Activity → Every record must be copied exactly. Leave nothing out.

Listed records →
+ + + + +
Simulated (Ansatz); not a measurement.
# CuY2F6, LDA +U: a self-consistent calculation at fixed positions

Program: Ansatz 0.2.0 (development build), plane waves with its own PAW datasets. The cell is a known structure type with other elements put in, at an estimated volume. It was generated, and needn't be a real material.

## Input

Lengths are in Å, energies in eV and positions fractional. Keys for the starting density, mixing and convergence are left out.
+ + + + +

Result →
Simulated (Ansatz); not a measurement.
# CuY2F6, LDA +U: a self-consistent calculation at fixed positions

Program: Ansatz 0.2.0 (development build), plane waves with its own PAW datasets. The cell is a known structure type with other elements put in, at an estimated volume. It was generated, and needn't be a real material.

## Input

Lengths are in Å, energies in eV and positions fractional. Keys for the starting density, mixing and convergence are left out.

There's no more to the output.